#### SOURCE DATA:
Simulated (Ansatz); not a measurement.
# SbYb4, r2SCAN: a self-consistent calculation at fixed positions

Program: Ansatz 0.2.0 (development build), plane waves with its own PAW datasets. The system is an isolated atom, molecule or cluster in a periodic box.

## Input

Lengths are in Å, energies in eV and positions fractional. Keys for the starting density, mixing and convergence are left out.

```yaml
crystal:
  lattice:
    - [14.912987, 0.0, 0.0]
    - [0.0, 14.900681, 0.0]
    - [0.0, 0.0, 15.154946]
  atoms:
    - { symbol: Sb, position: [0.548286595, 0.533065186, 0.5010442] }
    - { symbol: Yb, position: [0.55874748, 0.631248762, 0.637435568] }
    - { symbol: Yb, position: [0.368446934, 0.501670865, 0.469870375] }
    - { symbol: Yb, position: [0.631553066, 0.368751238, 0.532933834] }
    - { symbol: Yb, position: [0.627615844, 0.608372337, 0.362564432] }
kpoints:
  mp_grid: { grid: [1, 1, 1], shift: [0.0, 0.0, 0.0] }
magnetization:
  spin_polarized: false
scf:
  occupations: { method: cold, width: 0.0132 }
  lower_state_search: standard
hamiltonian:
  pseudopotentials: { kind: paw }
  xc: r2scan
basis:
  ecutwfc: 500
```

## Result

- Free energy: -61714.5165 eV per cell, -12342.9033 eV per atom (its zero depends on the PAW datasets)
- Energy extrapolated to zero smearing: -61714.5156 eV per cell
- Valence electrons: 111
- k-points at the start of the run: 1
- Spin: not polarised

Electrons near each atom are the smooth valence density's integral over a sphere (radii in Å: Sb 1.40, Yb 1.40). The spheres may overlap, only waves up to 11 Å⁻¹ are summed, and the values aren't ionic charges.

#### BRIEF:
Give back the full listing above, exactly as it reads.

#### SOLUTION:
Simulated (Ansatz); not a measurement.
# SbYb4, r2SCAN: a self-consistent calculation at fixed positions

Program: Ansatz 0.2.0 (development build), plane waves with its own PAW datasets. The system is an isolated atom, molecule or cluster in a periodic box.

## Input

Lengths are in Å, energies in eV and positions fractional. Keys for the starting density, mixing and convergence are left out.

```yaml
crystal:
  lattice:
    - [14.912987, 0.0, 0.0]
    - [0.0, 14.900681, 0.0]
    - [0.0, 0.0, 15.154946]
  atoms:
    - { symbol: Sb, position: [0.548286595, 0.533065186, 0.5010442] }
    - { symbol: Yb, position: [0.55874748, 0.631248762, 0.637435568] }
    - { symbol: Yb, position: [0.368446934, 0.501670865, 0.469870375] }
    - { symbol: Yb, position: [0.631553066, 0.368751238, 0.532933834] }
    - { symbol: Yb, position: [0.627615844, 0.608372337, 0.362564432] }
kpoints:
  mp_grid: { grid: [1, 1, 1], shift: [0.0, 0.0, 0.0] }
magnetization:
  spin_polarized: false
scf:
  occupations: { method: cold, width: 0.0132 }
  lower_state_search: standard
hamiltonian:
  pseudopotentials: { kind: paw }
  xc: r2scan
basis:
  ecutwfc: 500
```

## Result

- Free energy: -61714.5165 eV per cell, -12342.9033 eV per atom (its zero depends on the PAW datasets)
- Energy extrapolated to zero smearing: -61714.5156 eV per cell
- Valence electrons: 111
- k-points at the start of the run: 1
- Spin: not polarised

Electrons near each atom are the smooth valence density's integral over a sphere (radii in Å: Sb 1.40, Yb 1.40). The spheres may overlap, only waves up to 11 Å⁻¹ are summed, and the values aren't ionic charges.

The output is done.